* REQUIRED ACTION
From the records below, print exactly the lines starting at the one containing "Aim: how the" and ending at the one containing "Ansatz 0.2.0; plane-wave", ends included, and nothing else.

--

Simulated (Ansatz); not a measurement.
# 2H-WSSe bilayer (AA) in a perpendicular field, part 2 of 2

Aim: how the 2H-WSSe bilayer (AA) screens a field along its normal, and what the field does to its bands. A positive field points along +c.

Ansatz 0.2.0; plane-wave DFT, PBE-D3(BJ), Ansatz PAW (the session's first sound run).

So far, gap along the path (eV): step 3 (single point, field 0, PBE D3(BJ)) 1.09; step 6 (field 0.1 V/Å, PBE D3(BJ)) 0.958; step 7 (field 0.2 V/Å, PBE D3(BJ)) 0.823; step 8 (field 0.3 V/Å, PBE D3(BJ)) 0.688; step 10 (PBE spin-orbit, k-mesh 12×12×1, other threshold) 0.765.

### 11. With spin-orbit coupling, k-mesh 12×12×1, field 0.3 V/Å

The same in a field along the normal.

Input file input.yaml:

--

* ANSWER BOX
Aim: how the 2H-WSSe bilayer (AA) screens a field along its normal, and what the field does to its bands. A positive field points along +c.

Ansatz 0.2.0; plane-wave DFT, PBE-D3(BJ), Ansatz PAW (the session's first sound run).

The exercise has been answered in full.